Entries shown
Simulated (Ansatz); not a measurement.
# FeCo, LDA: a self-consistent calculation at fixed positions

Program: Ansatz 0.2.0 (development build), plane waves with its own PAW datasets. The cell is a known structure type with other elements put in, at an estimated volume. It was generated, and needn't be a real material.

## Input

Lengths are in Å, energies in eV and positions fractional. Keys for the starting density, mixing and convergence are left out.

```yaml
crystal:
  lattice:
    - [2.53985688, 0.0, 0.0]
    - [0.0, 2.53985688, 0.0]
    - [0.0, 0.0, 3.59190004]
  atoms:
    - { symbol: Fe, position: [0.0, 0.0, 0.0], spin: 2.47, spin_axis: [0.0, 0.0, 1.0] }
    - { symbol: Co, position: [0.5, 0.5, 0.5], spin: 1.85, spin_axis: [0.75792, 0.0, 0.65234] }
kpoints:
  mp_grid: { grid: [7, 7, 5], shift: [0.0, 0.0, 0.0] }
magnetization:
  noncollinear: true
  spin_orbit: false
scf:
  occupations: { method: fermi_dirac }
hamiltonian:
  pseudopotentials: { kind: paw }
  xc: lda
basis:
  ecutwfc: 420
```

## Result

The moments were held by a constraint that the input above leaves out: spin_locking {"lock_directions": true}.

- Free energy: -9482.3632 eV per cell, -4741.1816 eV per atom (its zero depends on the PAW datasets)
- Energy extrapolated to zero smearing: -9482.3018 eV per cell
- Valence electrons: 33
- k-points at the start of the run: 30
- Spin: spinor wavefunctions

Requirement
Every entry above must appear again in the reply, exactly as it stands.

Reply
Simulated (Ansatz); not a measurement.
# FeCo, LDA: a self-consistent calculation at fixed positions

Program: Ansatz 0.2.0 (development build), plane waves with its own PAW datasets. The cell is a known structure type with other elements put in, at an estimated volume. It was generated, and needn't be a real material.

## Input

Lengths are in Å, energies in eV and positions fractional. Keys for the starting density, mixing and convergence are left out.

```yaml
crystal:
  lattice:
    - [2.53985688, 0.0, 0.0]
    - [0.0, 2.53985688, 0.0]
    - [0.0, 0.0, 3.59190004]
  atoms:
    - { symbol: Fe, position: [0.0, 0.0, 0.0], spin: 2.47, spin_axis: [0.0, 0.0, 1.0] }
    - { symbol: Co, position: [0.5, 0.5, 0.5], spin: 1.85, spin_axis: [0.75792, 0.0, 0.65234] }
kpoints:
  mp_grid: { grid: [7, 7, 5], shift: [0.0, 0.0, 0.0] }
magnetization:
  noncollinear: true
  spin_orbit: false
scf:
  occupations: { method: fermi_dirac }
hamiltonian:
  pseudopotentials: { kind: paw }
  xc: lda
basis:
  ecutwfc: 420
```

## Result

The moments were held by a constraint that the input above leaves out: spin_locking {"lock_directions": true}.

- Free energy: -9482.3632 eV per cell, -4741.1816 eV per atom (its zero depends on the PAW datasets)
- Energy extrapolated to zero smearing: -9482.3018 eV per cell
- Valence electrons: 33
- k-points at the start of the run: 30
- Spin: spinor wavefunctions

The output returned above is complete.